--- Given entries Enclosed Below ---

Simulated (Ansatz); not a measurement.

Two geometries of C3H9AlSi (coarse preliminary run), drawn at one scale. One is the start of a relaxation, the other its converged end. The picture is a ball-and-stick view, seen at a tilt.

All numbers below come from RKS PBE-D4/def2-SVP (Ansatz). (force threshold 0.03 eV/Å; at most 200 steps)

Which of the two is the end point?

--- End of Enclosed Given entries ---

Activity.
In full and without changes, repeat the listing.

Task result.
Simulated (Ansatz); not a measurement.

Two geometries of C3H9AlSi (coarse preliminary run), drawn at one scale. One is the start of a relaxation, the other its converged end. The picture is a ball-and-stick view, seen at a tilt.

All numbers below come from RKS PBE-D4/def2-SVP (Ansatz). (force threshold 0.03 eV/Å; at most 200 steps)

Which of the two is the end point?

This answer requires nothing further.